* [REQUIREMENT] Read the entries that follow and give each one again precisely.

○ ○ ○

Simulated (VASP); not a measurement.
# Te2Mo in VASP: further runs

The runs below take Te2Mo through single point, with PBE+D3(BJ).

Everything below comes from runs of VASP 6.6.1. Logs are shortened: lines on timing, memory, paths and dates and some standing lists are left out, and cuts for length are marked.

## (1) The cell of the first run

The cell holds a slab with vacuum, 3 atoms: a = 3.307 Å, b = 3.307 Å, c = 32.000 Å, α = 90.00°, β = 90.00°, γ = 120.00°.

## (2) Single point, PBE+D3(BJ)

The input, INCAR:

○ ○ ○

* [YOUR SOLUTION]
Simulated (VASP); not a measurement.
# Te2Mo in VASP: further runs

The runs below take Te2Mo through single point, with PBE+D3(BJ).

Everything below comes from runs of VASP 6.6.1. Logs are shortened: lines on timing, memory, paths and dates and some standing lists are left out, and cuts for length are marked.

## (1) The cell of the first run

The cell holds a slab with vacuum, 3 atoms: a = 3.307 Å, b = 3.307 Å, c = 32.000 Å, α = 90.00°, β = 90.00°, γ = 120.00°.

## (2) Single point, PBE+D3(BJ)

The input, INCAR:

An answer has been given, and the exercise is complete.